**Brief**: Reproduce the data below line by line, from its first line to the line with "Natural occupations: 1.9998", both included, and nothing past that point.

***** Information supplied *****

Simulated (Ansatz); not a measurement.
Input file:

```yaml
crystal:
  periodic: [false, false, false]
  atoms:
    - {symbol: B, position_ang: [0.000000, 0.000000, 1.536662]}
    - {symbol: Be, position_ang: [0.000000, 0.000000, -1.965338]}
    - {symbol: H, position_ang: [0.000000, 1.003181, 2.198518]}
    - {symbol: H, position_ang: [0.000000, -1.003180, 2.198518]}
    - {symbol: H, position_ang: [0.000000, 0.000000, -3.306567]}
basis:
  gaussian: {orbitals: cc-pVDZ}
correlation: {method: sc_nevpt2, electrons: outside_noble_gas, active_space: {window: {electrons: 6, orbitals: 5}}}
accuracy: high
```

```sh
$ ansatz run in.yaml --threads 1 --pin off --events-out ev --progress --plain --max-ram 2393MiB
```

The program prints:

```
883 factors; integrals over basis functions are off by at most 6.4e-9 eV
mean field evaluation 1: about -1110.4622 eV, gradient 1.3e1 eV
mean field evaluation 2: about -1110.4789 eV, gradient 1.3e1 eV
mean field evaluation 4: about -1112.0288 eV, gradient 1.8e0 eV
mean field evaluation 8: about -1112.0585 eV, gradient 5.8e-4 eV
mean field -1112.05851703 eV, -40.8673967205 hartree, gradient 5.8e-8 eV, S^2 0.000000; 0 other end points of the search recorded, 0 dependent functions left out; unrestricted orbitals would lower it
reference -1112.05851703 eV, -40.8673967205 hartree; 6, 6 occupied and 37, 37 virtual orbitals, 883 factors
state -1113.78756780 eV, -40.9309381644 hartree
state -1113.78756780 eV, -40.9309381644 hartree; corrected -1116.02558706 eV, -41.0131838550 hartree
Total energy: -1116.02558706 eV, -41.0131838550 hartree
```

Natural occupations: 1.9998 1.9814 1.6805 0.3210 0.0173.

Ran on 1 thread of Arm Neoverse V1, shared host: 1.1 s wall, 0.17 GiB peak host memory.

*****

**Solution**:
Simulated (Ansatz); not a measurement.
Input file:

```yaml
crystal:
  periodic: [false, false, false]
  atoms:
    - {symbol: B, position_ang: [0.000000, 0.000000, 1.536662]}
    - {symbol: Be, position_ang: [0.000000, 0.000000, -1.965338]}
    - {symbol: H, position_ang: [0.000000, 1.003181, 2.198518]}
    - {symbol: H, position_ang: [0.000000, -1.003180, 2.198518]}
    - {symbol: H, position_ang: [0.000000, 0.000000, -3.306567]}
basis:
  gaussian: {orbitals: cc-pVDZ}
correlation: {method: sc_nevpt2, electrons: outside_noble_gas, active_space: {window: {electrons: 6, orbitals: 5}}}
accuracy: high
```

```sh
$ ansatz run in.yaml --threads 1 --pin off --events-out ev --progress --plain --max-ram 2393MiB
```

The program prints:

```
883 factors; integrals over basis functions are off by at most 6.4e-9 eV
mean field evaluation 1: about -1110.4622 eV, gradient 1.3e1 eV
mean field evaluation 2: about -1110.4789 eV, gradient 1.3e1 eV
mean field evaluation 4: about -1112.0288 eV, gradient 1.8e0 eV
mean field evaluation 8: about -1112.0585 eV, gradient 5.8e-4 eV
mean field -1112.05851703 eV, -40.8673967205 hartree, gradient 5.8e-8 eV, S^2 0.000000; 0 other end points of the search recorded, 0 dependent functions left out; unrestricted orbitals would lower it
reference -1112.05851703 eV, -40.8673967205 hartree; 6, 6 occupied and 37, 37 virtual orbitals, 883 factors
state -1113.78756780 eV, -40.9309381644 hartree
state -1113.78756780 eV, -40.9309381644 hartree; corrected -1116.02558706 eV, -41.0131838550 hartree
Total energy: -1116.02558706 eV, -41.0131838550 hartree
```

Natural occupations: 1.9998 1.9814 1.6805 0.3210 0.0173.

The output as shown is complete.